__Work request__. Up to and including the line with "Answer: Nc = 2.509e19", restate the material below word for word, beginning with its first line.

☆ ☆ ☆

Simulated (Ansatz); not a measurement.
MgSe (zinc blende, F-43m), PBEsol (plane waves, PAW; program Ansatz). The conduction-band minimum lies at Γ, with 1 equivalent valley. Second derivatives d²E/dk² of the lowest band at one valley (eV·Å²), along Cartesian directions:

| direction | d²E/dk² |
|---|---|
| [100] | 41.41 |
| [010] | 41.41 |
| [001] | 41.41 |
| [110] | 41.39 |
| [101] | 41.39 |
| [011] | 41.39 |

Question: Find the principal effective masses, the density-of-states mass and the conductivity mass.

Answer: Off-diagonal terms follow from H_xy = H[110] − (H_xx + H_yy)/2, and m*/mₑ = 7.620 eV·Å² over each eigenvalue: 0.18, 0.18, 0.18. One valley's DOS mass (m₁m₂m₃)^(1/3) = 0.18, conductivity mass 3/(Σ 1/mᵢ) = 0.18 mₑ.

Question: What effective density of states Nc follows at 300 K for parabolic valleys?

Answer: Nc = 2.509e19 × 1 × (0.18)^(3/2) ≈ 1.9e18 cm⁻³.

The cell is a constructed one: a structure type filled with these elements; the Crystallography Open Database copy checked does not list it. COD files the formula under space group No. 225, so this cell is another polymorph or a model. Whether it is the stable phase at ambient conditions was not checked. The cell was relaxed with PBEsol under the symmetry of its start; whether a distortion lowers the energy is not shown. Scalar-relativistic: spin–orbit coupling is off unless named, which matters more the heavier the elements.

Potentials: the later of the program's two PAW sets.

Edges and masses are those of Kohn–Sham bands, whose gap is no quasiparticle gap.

☆ ☆ ☆

__Task result__.
Simulated (Ansatz); not a measurement.
MgSe (zinc blende, F-43m), PBEsol (plane waves, PAW; program Ansatz). The conduction-band minimum lies at Γ, with 1 equivalent valley. Second derivatives d²E/dk² of the lowest band at one valley (eV·Å²), along Cartesian directions:

| direction | d²E/dk² |
|---|---|
| [100] | 41.41 |
| [010] | 41.41 |
| [001] | 41.41 |
| [110] | 41.39 |
| [101] | 41.39 |
| [011] | 41.39 |

Question: Find the principal effective masses, the density-of-states mass and the conductivity mass.

Answer: Off-diagonal terms follow from H_xy = H[110] − (H_xx + H_yy)/2, and m*/mₑ = 7.620 eV·Å² over each eigenvalue: 0.18, 0.18, 0.18. One valley's DOS mass (m₁m₂m₃)^(1/3) = 0.18, conductivity mass 3/(Σ 1/mᵢ) = 0.18 mₑ.

Question: What effective density of states Nc follows at 300 K for parabolic valleys?

Answer: Nc = 2.509e19 × 1 × (0.18)^(3/2) ≈ 1.9e18 cm⁻³.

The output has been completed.